The response must contain the complete data, printed exactly.

── DATA

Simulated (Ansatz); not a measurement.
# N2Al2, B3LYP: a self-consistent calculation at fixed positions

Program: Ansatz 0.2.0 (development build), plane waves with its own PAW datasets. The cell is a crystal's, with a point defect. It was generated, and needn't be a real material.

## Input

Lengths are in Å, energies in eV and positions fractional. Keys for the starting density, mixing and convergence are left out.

────

WRITTEN ANSWER:
Simulated (Ansatz); not a measurement.
# N2Al2, B3LYP: a self-consistent calculation at fixed positions

Program: Ansatz 0.2.0 (development build), plane waves with its own PAW datasets. The cell is a crystal's, with a point defect. It was generated, and needn't be a real material.

## Input

Lengths are in Å, energies in eV and positions fractional. Keys for the starting density, mixing and convergence are left out.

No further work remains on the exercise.